[Requirement]:
Every line of the material must be reproduced exactly.

Given records START
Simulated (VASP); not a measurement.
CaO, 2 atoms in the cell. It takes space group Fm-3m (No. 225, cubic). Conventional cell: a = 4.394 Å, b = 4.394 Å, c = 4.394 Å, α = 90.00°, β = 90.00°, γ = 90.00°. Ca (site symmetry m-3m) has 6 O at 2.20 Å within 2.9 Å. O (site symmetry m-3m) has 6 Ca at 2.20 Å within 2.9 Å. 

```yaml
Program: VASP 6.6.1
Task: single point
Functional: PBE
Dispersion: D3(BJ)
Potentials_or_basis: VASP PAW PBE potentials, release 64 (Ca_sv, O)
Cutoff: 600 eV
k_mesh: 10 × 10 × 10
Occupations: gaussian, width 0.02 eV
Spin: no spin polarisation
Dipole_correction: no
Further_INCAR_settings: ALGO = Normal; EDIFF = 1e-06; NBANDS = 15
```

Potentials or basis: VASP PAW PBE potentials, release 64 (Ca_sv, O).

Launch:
Given records END

[Result]:
Simulated (VASP); not a measurement.
CaO, 2 atoms in the cell. It takes space group Fm-3m (No. 225, cubic). Conventional cell: a = 4.394 Å, b = 4.394 Å, c = 4.394 Å, α = 90.00°, β = 90.00°, γ = 90.00°. Ca (site symmetry m-3m) has 6 O at 2.20 Å within 2.9 Å. O (site symmetry m-3m) has 6 Ca at 2.20 Å within 2.9 Å. 

```yaml
Program: VASP 6.6.1
Task: single point
Functional: PBE
Dispersion: D3(BJ)
Potentials_or_basis: VASP PAW PBE potentials, release 64 (Ca_sv, O)
Cutoff: 600 eV
k_mesh: 10 × 10 × 10
Occupations: gaussian, width 0.02 eV
Spin: no spin polarisation
Dipole_correction: no
Further_INCAR_settings: ALGO = Normal; EDIFF = 1e-06; NBANDS = 15
```

Potentials or basis: VASP PAW PBE potentials, release 64 (Ca_sv, O).

Launch:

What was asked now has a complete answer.